**Data extracts:**
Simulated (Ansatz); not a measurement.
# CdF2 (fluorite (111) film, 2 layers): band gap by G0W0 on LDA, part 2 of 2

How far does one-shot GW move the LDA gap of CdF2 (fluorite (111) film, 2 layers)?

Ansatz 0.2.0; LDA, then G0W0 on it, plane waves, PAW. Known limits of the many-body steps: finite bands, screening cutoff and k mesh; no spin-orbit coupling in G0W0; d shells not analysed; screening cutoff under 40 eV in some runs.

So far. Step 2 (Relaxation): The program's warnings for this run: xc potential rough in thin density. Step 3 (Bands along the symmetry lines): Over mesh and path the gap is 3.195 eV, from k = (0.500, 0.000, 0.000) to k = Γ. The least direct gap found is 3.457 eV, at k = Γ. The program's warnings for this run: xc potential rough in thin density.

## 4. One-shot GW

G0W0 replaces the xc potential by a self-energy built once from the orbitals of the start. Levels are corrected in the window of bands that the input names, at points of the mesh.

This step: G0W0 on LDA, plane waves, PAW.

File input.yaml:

**Work instruction:**
Each entry needs to be written out again, exactly as given.

**Exercise output:**
Simulated (Ansatz); not a measurement.
# CdF2 (fluorite (111) film, 2 layers): band gap by G0W0 on LDA, part 2 of 2

How far does one-shot GW move the LDA gap of CdF2 (fluorite (111) film, 2 layers)?

Ansatz 0.2.0; LDA, then G0W0 on it, plane waves, PAW. Known limits of the many-body steps: finite bands, screening cutoff and k mesh; no spin-orbit coupling in G0W0; d shells not analysed; screening cutoff under 40 eV in some runs.

So far. Step 2 (Relaxation): The program's warnings for this run: xc potential rough in thin density. Step 3 (Bands along the symmetry lines): Over mesh and path the gap is 3.195 eV, from k = (0.500, 0.000, 0.000) to k = Γ. The least direct gap found is 3.457 eV, at k = Γ. The program's warnings for this run: xc potential rough in thin density.

## 4. One-shot GW

G0W0 replaces the xc potential by a self-energy built once from the orbitals of the start. Levels are corrected in the window of bands that the input names, at points of the mesh.

This step: G0W0 on LDA, plane waves, PAW.

File input.yaml:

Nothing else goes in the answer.